[Extracted material]
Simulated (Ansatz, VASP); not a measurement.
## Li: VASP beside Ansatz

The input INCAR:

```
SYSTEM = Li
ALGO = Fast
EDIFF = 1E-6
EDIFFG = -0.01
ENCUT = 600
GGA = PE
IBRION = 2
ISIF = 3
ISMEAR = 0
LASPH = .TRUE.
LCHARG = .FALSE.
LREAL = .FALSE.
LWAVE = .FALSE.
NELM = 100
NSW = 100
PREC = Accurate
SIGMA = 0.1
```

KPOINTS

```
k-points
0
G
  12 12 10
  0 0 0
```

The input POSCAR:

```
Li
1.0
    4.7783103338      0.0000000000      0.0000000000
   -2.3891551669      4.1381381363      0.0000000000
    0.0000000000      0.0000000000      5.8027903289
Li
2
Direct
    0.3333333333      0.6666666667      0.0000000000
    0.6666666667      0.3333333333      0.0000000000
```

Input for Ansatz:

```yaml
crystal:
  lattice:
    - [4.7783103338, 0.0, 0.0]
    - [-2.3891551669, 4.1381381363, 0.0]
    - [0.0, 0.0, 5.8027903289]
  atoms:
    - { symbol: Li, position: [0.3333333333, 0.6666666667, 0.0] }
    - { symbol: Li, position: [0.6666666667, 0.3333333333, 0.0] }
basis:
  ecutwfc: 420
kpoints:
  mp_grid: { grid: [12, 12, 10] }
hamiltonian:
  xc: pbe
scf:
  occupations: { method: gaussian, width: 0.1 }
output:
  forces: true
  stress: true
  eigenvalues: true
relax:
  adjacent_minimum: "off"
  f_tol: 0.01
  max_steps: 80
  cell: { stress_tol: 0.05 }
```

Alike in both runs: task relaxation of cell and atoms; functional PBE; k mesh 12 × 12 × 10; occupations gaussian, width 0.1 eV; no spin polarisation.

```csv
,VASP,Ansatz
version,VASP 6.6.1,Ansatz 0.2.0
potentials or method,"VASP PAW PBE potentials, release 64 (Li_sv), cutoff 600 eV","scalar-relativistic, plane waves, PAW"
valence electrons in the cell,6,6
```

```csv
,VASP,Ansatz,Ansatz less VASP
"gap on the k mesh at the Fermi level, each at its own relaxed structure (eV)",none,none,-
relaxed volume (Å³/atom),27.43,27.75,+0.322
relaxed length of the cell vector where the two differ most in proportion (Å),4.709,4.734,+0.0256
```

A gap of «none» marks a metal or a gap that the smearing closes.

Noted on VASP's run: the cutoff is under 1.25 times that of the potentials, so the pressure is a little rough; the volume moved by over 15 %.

[Activity]
Your task is to quote the lines above, beginning with the first and ending with the one that holds "the smearing closes.".

[Response]
Simulated (Ansatz, VASP); not a measurement.
## Li: VASP beside Ansatz

The input INCAR:

```
SYSTEM = Li
ALGO = Fast
EDIFF = 1E-6
EDIFFG = -0.01
ENCUT = 600
GGA = PE
IBRION = 2
ISIF = 3
ISMEAR = 0
LASPH = .TRUE.
LCHARG = .FALSE.
LREAL = .FALSE.
LWAVE = .FALSE.
NELM = 100
NSW = 100
PREC = Accurate
SIGMA = 0.1
```

KPOINTS

```
k-points
0
G
  12 12 10
  0 0 0
```

The input POSCAR:

```
Li
1.0
    4.7783103338      0.0000000000      0.0000000000
   -2.3891551669      4.1381381363      0.0000000000
    0.0000000000      0.0000000000      5.8027903289
Li
2
Direct
    0.3333333333      0.6666666667      0.0000000000
    0.6666666667      0.3333333333      0.0000000000
```

Input for Ansatz:

```yaml
crystal:
  lattice:
    - [4.7783103338, 0.0, 0.0]
    - [-2.3891551669, 4.1381381363, 0.0]
    - [0.0, 0.0, 5.8027903289]
  atoms:
    - { symbol: Li, position: [0.3333333333, 0.6666666667, 0.0] }
    - { symbol: Li, position: [0.6666666667, 0.3333333333, 0.0] }
basis:
  ecutwfc: 420
kpoints:
  mp_grid: { grid: [12, 12, 10] }
hamiltonian:
  xc: pbe
scf:
  occupations: { method: gaussian, width: 0.1 }
output:
  forces: true
  stress: true
  eigenvalues: true
relax:
  adjacent_minimum: "off"
  f_tol: 0.01
  max_steps: 80
  cell: { stress_tol: 0.05 }
```

Alike in both runs: task relaxation of cell and atoms; functional PBE; k mesh 12 × 12 × 10; occupations gaussian, width 0.1 eV; no spin polarisation.

```csv
,VASP,Ansatz
version,VASP 6.6.1,Ansatz 0.2.0
potentials or method,"VASP PAW PBE potentials, release 64 (Li_sv), cutoff 600 eV","scalar-relativistic, plane waves, PAW"
valence electrons in the cell,6,6
```

```csv
,VASP,Ansatz,Ansatz less VASP
"gap on the k mesh at the Fermi level, each at its own relaxed structure (eV)",none,none,-
relaxed volume (Å³/atom),27.43,27.75,+0.322
relaxed length of the cell vector where the two differ most in proportion (Å),4.709,4.734,+0.0256
```

A gap of «none» marks a metal or a gap that the smearing closes.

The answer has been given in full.